##### INFORMATION PROVIDED

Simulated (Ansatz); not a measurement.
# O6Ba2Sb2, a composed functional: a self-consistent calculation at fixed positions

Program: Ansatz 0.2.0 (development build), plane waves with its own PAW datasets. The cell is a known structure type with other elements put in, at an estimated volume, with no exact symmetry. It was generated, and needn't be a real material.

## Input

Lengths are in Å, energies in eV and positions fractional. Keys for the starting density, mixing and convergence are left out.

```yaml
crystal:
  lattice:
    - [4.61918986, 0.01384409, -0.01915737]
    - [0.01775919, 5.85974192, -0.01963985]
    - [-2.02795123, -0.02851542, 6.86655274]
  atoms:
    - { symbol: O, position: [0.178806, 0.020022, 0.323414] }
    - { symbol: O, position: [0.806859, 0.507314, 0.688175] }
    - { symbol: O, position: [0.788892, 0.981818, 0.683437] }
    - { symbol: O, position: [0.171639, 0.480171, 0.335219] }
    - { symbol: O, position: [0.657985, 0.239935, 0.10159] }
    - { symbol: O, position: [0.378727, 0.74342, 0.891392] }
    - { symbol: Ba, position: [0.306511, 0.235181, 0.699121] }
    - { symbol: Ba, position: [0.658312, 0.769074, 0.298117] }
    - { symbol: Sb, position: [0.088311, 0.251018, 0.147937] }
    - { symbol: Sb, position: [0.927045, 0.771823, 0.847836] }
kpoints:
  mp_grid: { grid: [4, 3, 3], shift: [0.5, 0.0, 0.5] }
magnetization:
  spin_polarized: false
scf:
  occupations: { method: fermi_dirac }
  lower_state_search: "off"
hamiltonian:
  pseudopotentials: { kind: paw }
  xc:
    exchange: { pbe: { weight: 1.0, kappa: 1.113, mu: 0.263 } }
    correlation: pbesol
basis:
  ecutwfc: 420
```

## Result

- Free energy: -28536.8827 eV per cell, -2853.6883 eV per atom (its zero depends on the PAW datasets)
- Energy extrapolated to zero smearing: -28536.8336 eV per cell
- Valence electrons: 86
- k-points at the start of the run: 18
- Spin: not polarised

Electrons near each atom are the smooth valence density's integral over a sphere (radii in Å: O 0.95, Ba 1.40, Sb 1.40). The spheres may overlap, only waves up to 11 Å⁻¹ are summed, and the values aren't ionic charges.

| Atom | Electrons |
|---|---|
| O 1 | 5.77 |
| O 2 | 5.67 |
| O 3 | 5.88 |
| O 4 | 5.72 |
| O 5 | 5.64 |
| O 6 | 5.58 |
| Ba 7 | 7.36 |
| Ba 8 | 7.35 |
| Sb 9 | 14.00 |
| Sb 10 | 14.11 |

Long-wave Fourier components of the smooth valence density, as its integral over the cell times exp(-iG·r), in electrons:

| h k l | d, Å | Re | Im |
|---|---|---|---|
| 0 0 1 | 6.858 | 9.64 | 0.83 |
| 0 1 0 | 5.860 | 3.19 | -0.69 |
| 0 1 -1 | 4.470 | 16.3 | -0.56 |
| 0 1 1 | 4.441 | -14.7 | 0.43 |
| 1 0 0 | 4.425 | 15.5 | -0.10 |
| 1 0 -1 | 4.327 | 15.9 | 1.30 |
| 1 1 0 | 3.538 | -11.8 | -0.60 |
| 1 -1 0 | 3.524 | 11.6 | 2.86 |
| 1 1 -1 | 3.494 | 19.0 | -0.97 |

##########

- [WORK ITEM]: Return the entries above unchanged, starting at the first line and stopping after the line with "10 | 14.11 |".

- [ANSWER AREA]:
Simulated (Ansatz); not a measurement.
# O6Ba2Sb2, a composed functional: a self-consistent calculation at fixed positions

Program: Ansatz 0.2.0 (development build), plane waves with its own PAW datasets. The cell is a known structure type with other elements put in, at an estimated volume, with no exact symmetry. It was generated, and needn't be a real material.

## Input

Lengths are in Å, energies in eV and positions fractional. Keys for the starting density, mixing and convergence are left out.

```yaml
crystal:
  lattice:
    - [4.61918986, 0.01384409, -0.01915737]
    - [0.01775919, 5.85974192, -0.01963985]
    - [-2.02795123, -0.02851542, 6.86655274]
  atoms:
    - { symbol: O, position: [0.178806, 0.020022, 0.323414] }
    - { symbol: O, position: [0.806859, 0.507314, 0.688175] }
    - { symbol: O, position: [0.788892, 0.981818, 0.683437] }
    - { symbol: O, position: [0.171639, 0.480171, 0.335219] }
    - { symbol: O, position: [0.657985, 0.239935, 0.10159] }
    - { symbol: O, position: [0.378727, 0.74342, 0.891392] }
    - { symbol: Ba, position: [0.306511, 0.235181, 0.699121] }
    - { symbol: Ba, position: [0.658312, 0.769074, 0.298117] }
    - { symbol: Sb, position: [0.088311, 0.251018, 0.147937] }
    - { symbol: Sb, position: [0.927045, 0.771823, 0.847836] }
kpoints:
  mp_grid: { grid: [4, 3, 3], shift: [0.5, 0.0, 0.5] }
magnetization:
  spin_polarized: false
scf:
  occupations: { method: fermi_dirac }
  lower_state_search: "off"
hamiltonian:
  pseudopotentials: { kind: paw }
  xc:
    exchange: { pbe: { weight: 1.0, kappa: 1.113, mu: 0.263 } }
    correlation: pbesol
basis:
  ecutwfc: 420
```

## Result

- Free energy: -28536.8827 eV per cell, -2853.6883 eV per atom (its zero depends on the PAW datasets)
- Energy extrapolated to zero smearing: -28536.8336 eV per cell
- Valence electrons: 86
- k-points at the start of the run: 18
- Spin: not polarised

Electrons near each atom are the smooth valence density's integral over a sphere (radii in Å: O 0.95, Ba 1.40, Sb 1.40). The spheres may overlap, only waves up to 11 Å⁻¹ are summed, and the values aren't ionic charges.

| Atom | Electrons |
|---|---|
| O 1 | 5.77 |
| O 2 | 5.67 |
| O 3 | 5.88 |
| O 4 | 5.72 |
| O 5 | 5.64 |
| O 6 | 5.58 |
| Ba 7 | 7.36 |
| Ba 8 | 7.35 |
| Sb 9 | 14.00 |
| Sb 10 | 14.11 |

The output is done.